*EXCERPTED RECORDS*
********

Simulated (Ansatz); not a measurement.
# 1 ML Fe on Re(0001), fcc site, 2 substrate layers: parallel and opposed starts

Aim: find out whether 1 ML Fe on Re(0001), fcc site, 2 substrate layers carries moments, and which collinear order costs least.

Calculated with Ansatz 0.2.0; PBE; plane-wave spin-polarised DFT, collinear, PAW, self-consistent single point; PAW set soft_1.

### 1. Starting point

********

*ACTION ITEM*
Copy the records exactly, keeping every word in place.

*WRITTEN ANSWER*
Simulated (Ansatz); not a measurement.
# 1 ML Fe on Re(0001), fcc site, 2 substrate layers: parallel and opposed starts

Aim: find out whether 1 ML Fe on Re(0001), fcc site, 2 substrate layers carries moments, and which collinear order costs least.

Calculated with Ansatz 0.2.0; PBE; plane-wave spin-polarised DFT, collinear, PAW, self-consistent single point; PAW set soft_1.

### 1. Starting point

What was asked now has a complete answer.